★ ★ ★ ★

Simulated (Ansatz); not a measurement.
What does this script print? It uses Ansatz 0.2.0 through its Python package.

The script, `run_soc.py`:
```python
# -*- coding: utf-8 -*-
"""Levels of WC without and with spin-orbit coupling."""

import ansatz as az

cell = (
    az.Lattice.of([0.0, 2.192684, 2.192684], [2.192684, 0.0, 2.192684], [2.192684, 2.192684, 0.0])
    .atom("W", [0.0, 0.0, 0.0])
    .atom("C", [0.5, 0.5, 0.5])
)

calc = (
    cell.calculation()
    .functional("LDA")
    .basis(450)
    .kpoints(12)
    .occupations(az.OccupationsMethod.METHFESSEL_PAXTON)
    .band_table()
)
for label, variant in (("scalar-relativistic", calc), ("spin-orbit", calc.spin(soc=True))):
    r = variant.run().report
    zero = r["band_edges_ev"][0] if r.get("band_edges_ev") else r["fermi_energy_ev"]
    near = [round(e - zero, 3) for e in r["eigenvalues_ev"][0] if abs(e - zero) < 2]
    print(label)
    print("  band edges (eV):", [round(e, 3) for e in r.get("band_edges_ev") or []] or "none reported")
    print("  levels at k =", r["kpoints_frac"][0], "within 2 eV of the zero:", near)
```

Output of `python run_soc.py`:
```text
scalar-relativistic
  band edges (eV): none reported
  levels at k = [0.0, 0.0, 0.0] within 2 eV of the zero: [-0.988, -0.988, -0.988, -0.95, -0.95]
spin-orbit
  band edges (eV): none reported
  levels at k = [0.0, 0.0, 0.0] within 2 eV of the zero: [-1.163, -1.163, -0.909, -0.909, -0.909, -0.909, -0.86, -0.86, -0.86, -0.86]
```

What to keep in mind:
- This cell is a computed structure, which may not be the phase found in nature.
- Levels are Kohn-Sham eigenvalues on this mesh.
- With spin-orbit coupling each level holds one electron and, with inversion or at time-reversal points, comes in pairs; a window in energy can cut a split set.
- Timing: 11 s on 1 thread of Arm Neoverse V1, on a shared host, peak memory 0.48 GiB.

★ ★ ★ ★

- [Activity]
Lines after the one containing "- With spin-orbit" are left out; every line from the start of the entries through that line is restated word for word.

- [Your response]
Simulated (Ansatz); not a measurement.
What does this script print? It uses Ansatz 0.2.0 through its Python package.

The script, `run_soc.py`:
```python
# -*- coding: utf-8 -*-
"""Levels of WC without and with spin-orbit coupling."""

import ansatz as az

cell = (
    az.Lattice.of([0.0, 2.192684, 2.192684], [2.192684, 0.0, 2.192684], [2.192684, 2.192684, 0.0])
    .atom("W", [0.0, 0.0, 0.0])
    .atom("C", [0.5, 0.5, 0.5])
)

calc = (
    cell.calculation()
    .functional("LDA")
    .basis(450)
    .kpoints(12)
    .occupations(az.OccupationsMethod.METHFESSEL_PAXTON)
    .band_table()
)
for label, variant in (("scalar-relativistic", calc), ("spin-orbit", calc.spin(soc=True))):
    r = variant.run().report
    zero = r["band_edges_ev"][0] if r.get("band_edges_ev") else r["fermi_energy_ev"]
    near = [round(e - zero, 3) for e in r["eigenvalues_ev"][0] if abs(e - zero) < 2]
    print(label)
    print("  band edges (eV):", [round(e, 3) for e in r.get("band_edges_ev") or []] or "none reported")
    print("  levels at k =", r["kpoints_frac"][0], "within 2 eV of the zero:", near)
```

Output of `python run_soc.py`:
```text
scalar-relativistic
  band edges (eV): none reported
  levels at k = [0.0, 0.0, 0.0] within 2 eV of the zero: [-0.988, -0.988, -0.988, -0.95, -0.95]
spin-orbit
  band edges (eV): none reported
  levels at k = [0.0, 0.0, 0.0] within 2 eV of the zero: [-1.163, -1.163, -0.909, -0.909, -0.909, -0.909, -0.86, -0.86, -0.86, -0.86]
```

What to keep in mind:
- This cell is a computed structure, which may not be the phase found in nature.
- Levels are Kohn-Sham eigenvalues on this mesh.
- With spin-orbit coupling each level holds one electron and, with inversion or at time-reversal points, comes in pairs; a window in energy can cut a split set.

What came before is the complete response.